• _Work task_:
Repeat the entries exactly as they are written.

┄┄┄┄┄┄
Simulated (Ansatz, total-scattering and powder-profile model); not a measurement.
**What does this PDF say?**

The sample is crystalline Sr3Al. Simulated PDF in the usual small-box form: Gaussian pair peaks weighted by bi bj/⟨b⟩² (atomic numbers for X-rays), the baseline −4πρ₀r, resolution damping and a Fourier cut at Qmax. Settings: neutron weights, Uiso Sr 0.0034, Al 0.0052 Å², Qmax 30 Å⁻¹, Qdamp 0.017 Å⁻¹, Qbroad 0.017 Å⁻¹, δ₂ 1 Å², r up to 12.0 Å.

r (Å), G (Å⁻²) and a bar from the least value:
┄┄┄┄┄┄

• _Task result_:
Simulated (Ansatz, total-scattering and powder-profile model); not a measurement.
**What does this PDF say?**

The sample is crystalline Sr3Al. Simulated PDF in the usual small-box form: Gaussian pair peaks weighted by bi bj/⟨b⟩² (atomic numbers for X-rays), the baseline −4πρ₀r, resolution damping and a Fourier cut at Qmax. Settings: neutron weights, Uiso Sr 0.0034, Al 0.0052 Å², Qmax 30 Å⁻¹, Qdamp 0.017 Å⁻¹, Qbroad 0.017 Å⁻¹, δ₂ 1 Å², r up to 12.0 Å.

r (Å), G (Å⁻²) and a bar from the least value:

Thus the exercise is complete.